§ Action item:
Write the entries out again. Every character must match.

#### Listed records ####

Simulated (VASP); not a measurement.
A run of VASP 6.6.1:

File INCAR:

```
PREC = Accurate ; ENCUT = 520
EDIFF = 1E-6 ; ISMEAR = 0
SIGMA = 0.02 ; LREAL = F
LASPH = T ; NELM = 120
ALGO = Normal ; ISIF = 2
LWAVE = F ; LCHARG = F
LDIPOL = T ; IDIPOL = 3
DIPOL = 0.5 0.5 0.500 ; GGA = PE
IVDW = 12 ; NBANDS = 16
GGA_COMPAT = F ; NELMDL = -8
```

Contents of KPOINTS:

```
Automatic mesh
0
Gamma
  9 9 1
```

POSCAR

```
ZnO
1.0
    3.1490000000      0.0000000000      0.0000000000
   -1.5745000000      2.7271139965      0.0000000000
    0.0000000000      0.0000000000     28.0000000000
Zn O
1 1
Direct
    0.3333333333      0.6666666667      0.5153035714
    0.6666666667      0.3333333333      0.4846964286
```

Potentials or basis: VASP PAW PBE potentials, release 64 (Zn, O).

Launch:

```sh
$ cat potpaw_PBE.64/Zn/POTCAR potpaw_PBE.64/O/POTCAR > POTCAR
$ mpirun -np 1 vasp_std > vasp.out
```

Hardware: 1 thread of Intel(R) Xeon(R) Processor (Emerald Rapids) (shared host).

####

§ Worked solution:
Simulated (VASP); not a measurement.
A run of VASP 6.6.1:

File INCAR:

```
PREC = Accurate ; ENCUT = 520
EDIFF = 1E-6 ; ISMEAR = 0
SIGMA = 0.02 ; LREAL = F
LASPH = T ; NELM = 120
ALGO = Normal ; ISIF = 2
LWAVE = F ; LCHARG = F
LDIPOL = T ; IDIPOL = 3
DIPOL = 0.5 0.5 0.500 ; GGA = PE
IVDW = 12 ; NBANDS = 16
GGA_COMPAT = F ; NELMDL = -8
```

Contents of KPOINTS:

```
Automatic mesh
0
Gamma
  9 9 1
```

POSCAR

```
ZnO
1.0
    3.1490000000      0.0000000000      0.0000000000
   -1.5745000000      2.7271139965      0.0000000000
    0.0000000000      0.0000000000     28.0000000000
Zn O
1 1
Direct
    0.3333333333      0.6666666667      0.5153035714
    0.6666666667      0.3333333333      0.4846964286
```

Potentials or basis: VASP PAW PBE potentials, release 64 (Zn, O).

Launch:

```sh
$ cat potpaw_PBE.64/Zn/POTCAR potpaw_PBE.64/O/POTCAR > POTCAR
$ mpirun -np 1 vasp_std > vasp.out
```

Hardware: 1 thread of Intel(R) Xeon(R) Processor (Emerald Rapids) (shared host).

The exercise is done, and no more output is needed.